_REQUIREMENT:_ Once the line containing "8 | 15.13 |" has been printed, stop; print every line before it exactly, starting at the top of the material below.

::: DATASET EXTRACT :::

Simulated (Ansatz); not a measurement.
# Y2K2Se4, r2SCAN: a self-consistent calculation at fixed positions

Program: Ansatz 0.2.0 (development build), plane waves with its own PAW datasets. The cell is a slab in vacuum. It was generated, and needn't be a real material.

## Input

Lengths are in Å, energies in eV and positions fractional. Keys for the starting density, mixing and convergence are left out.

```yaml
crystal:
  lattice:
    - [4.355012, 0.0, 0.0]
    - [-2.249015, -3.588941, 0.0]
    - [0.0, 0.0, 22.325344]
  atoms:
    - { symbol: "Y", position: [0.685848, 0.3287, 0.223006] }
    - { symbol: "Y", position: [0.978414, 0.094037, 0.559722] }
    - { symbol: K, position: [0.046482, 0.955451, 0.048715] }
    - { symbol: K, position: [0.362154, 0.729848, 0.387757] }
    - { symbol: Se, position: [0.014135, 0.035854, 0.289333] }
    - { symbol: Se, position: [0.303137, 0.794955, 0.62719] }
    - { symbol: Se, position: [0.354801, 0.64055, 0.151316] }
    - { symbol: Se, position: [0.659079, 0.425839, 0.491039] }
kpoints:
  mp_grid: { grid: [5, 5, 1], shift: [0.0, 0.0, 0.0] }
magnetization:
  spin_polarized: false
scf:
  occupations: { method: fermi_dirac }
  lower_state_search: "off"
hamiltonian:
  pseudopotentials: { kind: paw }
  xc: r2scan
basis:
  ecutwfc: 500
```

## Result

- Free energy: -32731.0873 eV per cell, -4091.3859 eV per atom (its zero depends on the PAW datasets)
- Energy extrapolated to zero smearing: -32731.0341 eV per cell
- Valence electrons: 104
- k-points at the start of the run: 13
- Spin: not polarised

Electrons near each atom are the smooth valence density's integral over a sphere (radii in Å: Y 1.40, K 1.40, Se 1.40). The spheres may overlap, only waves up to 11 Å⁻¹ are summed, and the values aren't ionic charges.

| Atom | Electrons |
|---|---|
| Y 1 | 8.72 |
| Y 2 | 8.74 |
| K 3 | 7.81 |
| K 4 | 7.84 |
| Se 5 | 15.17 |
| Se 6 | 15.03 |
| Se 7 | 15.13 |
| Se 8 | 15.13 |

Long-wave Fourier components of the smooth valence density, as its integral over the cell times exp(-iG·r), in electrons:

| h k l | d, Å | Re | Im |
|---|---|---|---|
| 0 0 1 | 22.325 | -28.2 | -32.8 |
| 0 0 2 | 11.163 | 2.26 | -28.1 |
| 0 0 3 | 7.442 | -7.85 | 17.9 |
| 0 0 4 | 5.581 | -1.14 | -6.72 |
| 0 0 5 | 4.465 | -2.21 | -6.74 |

:::

_EXERCISE RESULT:_
Simulated (Ansatz); not a measurement.
# Y2K2Se4, r2SCAN: a self-consistent calculation at fixed positions

Program: Ansatz 0.2.0 (development build), plane waves with its own PAW datasets. The cell is a slab in vacuum. It was generated, and needn't be a real material.

## Input

Lengths are in Å, energies in eV and positions fractional. Keys for the starting density, mixing and convergence are left out.

```yaml
crystal:
  lattice:
    - [4.355012, 0.0, 0.0]
    - [-2.249015, -3.588941, 0.0]
    - [0.0, 0.0, 22.325344]
  atoms:
    - { symbol: "Y", position: [0.685848, 0.3287, 0.223006] }
    - { symbol: "Y", position: [0.978414, 0.094037, 0.559722] }
    - { symbol: K, position: [0.046482, 0.955451, 0.048715] }
    - { symbol: K, position: [0.362154, 0.729848, 0.387757] }
    - { symbol: Se, position: [0.014135, 0.035854, 0.289333] }
    - { symbol: Se, position: [0.303137, 0.794955, 0.62719] }
    - { symbol: Se, position: [0.354801, 0.64055, 0.151316] }
    - { symbol: Se, position: [0.659079, 0.425839, 0.491039] }
kpoints:
  mp_grid: { grid: [5, 5, 1], shift: [0.0, 0.0, 0.0] }
magnetization:
  spin_polarized: false
scf:
  occupations: { method: fermi_dirac }
  lower_state_search: "off"
hamiltonian:
  pseudopotentials: { kind: paw }
  xc: r2scan
basis:
  ecutwfc: 500
```

## Result

- Free energy: -32731.0873 eV per cell, -4091.3859 eV per atom (its zero depends on the PAW datasets)
- Energy extrapolated to zero smearing: -32731.0341 eV per cell
- Valence electrons: 104
- k-points at the start of the run: 13
- Spin: not polarised

Electrons near each atom are the smooth valence density's integral over a sphere (radii in Å: Y 1.40, K 1.40, Se 1.40). The spheres may overlap, only waves up to 11 Å⁻¹ are summed, and the values aren't ionic charges.

| Atom | Electrons |
|---|---|
| Y 1 | 8.72 |
| Y 2 | 8.74 |
| K 3 | 7.81 |
| K 4 | 7.84 |
| Se 5 | 15.17 |
| Se 6 | 15.03 |
| Se 7 | 15.13 |
| Se 8 | 15.13 |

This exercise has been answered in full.